> _RAW DATA_
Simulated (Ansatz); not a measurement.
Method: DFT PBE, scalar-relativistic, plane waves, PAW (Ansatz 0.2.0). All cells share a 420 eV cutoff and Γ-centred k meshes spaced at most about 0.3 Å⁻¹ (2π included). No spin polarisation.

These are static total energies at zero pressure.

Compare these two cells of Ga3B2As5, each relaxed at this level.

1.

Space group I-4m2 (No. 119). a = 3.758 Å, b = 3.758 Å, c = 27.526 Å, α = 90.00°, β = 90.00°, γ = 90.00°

> _WORK INSTRUCTION_
Word for word, write out each entry shown above.

> _YOUR SOLUTION_
Simulated (Ansatz); not a measurement.
Method: DFT PBE, scalar-relativistic, plane waves, PAW (Ansatz 0.2.0). All cells share a 420 eV cutoff and Γ-centred k meshes spaced at most about 0.3 Å⁻¹ (2π included). No spin polarisation.

These are static total energies at zero pressure.

Compare these two cells of Ga3B2As5, each relaxed at this level.

1.

Space group I-4m2 (No. 119). a = 3.758 Å, b = 3.758 Å, c = 27.526 Å, α = 90.00°, β = 90.00°, γ = 90.00°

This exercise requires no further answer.